Assignment —
Give the listing again exactly as written.

Given data Start Marker

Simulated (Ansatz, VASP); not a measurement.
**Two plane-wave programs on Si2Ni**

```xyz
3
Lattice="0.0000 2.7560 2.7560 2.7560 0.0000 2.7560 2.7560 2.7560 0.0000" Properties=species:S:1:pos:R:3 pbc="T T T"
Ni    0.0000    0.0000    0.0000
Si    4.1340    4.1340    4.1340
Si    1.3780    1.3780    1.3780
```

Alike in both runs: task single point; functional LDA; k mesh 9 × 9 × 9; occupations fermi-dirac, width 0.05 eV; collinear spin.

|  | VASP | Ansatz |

Given data End Marker

Answer section —
Simulated (Ansatz, VASP); not a measurement.
**Two plane-wave programs on Si2Ni**

```xyz
3
Lattice="0.0000 2.7560 2.7560 2.7560 0.0000 2.7560 2.7560 2.7560 0.0000" Properties=species:S:1:pos:R:3 pbc="T T T"
Ni    0.0000    0.0000    0.0000
Si    4.1340    4.1340    4.1340
Si    1.3780    1.3780    1.3780
```

Alike in both runs: task single point; functional LDA; k mesh 9 × 9 × 9; occupations fermi-dirac, width 0.05 eV; collinear spin.

|  | VASP | Ansatz |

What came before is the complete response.